**Exercise:**
Copy out all of the data that follows, exactly as it appears.

── Data extracts
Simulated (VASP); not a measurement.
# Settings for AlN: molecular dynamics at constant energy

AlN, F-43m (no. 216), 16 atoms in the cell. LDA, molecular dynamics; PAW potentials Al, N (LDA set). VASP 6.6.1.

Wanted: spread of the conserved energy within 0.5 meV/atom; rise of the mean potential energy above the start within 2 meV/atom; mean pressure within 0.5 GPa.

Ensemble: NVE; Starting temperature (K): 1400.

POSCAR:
────

**Task result:**
Simulated (VASP); not a measurement.
# Settings for AlN: molecular dynamics at constant energy

AlN, F-43m (no. 216), 16 atoms in the cell. LDA, molecular dynamics; PAW potentials Al, N (LDA set). VASP 6.6.1.

Wanted: spread of the conserved energy within 0.5 meV/atom; rise of the mean potential energy above the start within 2 meV/atom; mean pressure within 0.5 GPa.

Ensemble: NVE; Starting temperature (K): 1400.

POSCAR:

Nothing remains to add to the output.